Task item:
The expected output is every entry, repeated exactly.

BEGIN Record extracts

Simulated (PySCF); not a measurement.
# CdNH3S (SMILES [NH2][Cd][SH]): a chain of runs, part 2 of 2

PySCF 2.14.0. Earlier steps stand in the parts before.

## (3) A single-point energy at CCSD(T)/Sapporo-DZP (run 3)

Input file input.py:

END Record extracts

Exercise response:
Simulated (PySCF); not a measurement.
# CdNH3S (SMILES [NH2][Cd][SH]): a chain of runs, part 2 of 2

PySCF 2.14.0. Earlier steps stand in the parts before.

## (3) A single-point energy at CCSD(T)/Sapporo-DZP (run 3)

Input file input.py:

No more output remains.